___ Supplied data
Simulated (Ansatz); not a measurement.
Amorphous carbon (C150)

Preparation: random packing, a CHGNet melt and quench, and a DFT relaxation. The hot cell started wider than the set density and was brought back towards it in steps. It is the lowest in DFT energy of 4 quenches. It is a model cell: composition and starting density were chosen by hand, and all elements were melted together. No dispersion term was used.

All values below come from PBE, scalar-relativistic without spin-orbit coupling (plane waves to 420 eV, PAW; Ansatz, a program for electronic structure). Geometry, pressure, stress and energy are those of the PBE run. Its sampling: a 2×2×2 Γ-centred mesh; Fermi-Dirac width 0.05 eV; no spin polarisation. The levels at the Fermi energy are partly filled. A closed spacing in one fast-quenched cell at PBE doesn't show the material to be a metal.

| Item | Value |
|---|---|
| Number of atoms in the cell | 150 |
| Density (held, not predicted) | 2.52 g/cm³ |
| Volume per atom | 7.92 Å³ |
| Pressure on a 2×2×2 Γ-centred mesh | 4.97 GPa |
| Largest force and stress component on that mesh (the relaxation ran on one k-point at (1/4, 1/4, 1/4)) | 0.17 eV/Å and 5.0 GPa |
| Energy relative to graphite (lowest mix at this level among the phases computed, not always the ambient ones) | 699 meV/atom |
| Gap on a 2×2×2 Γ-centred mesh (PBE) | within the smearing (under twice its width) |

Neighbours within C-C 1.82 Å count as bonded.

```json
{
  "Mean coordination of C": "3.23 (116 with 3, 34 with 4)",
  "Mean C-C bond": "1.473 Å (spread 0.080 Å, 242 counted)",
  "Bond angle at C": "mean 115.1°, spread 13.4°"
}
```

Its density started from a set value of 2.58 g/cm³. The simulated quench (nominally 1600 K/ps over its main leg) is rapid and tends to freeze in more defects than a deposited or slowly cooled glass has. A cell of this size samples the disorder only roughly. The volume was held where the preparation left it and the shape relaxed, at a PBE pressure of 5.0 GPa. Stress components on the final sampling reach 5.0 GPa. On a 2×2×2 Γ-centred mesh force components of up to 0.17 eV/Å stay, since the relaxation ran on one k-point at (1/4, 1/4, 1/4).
______

* [Task item]:
Return, with no change at all, every line in the entries above from the line containing "mesh | 4.97 GPa |" through the line containing "Neighbours within C-C 1.82 Å count as bonded.".

* [Expected answer]:
| Pressure on a 2×2×2 Γ-centred mesh | 4.97 GPa |
| Largest force and stress component on that mesh (the relaxation ran on one k-point at (1/4, 1/4, 1/4)) | 0.17 eV/Å and 5.0 GPa |
| Energy relative to graphite (lowest mix at this level among the phases computed, not always the ambient ones) | 699 meV/atom |
| Gap on a 2×2×2 Γ-centred mesh (PBE) | within the smearing (under twice its width) |

Neighbours within C-C 1.82 Å count as bonded.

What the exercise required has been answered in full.